Content starts
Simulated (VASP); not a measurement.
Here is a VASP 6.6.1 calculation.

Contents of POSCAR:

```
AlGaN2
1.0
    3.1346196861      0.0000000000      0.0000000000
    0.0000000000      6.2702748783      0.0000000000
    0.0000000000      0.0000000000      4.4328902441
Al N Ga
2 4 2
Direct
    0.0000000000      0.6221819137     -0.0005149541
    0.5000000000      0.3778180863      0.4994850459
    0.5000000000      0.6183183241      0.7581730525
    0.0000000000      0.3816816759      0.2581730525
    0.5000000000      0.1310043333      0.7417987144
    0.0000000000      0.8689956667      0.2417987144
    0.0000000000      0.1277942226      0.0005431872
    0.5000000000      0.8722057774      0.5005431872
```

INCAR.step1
Content ends

Restate every record exactly, leaving nothing out.

Simulated (VASP); not a measurement.
Here is a VASP 6.6.1 calculation.

Contents of POSCAR:

```
AlGaN2
1.0
    3.1346196861      0.0000000000      0.0000000000
    0.0000000000      6.2702748783      0.0000000000
    0.0000000000      0.0000000000      4.4328902441
Al N Ga
2 4 2
Direct
    0.0000000000      0.6221819137     -0.0005149541
    0.5000000000      0.3778180863      0.4994850459
    0.5000000000      0.6183183241      0.7581730525
    0.0000000000      0.3816816759      0.2581730525
    0.5000000000      0.1310043333      0.7417987144
    0.0000000000      0.8689956667      0.2417987144
    0.0000000000      0.1277942226      0.0005431872
    0.5000000000      0.8722057774      0.5005431872
```

INCAR.step1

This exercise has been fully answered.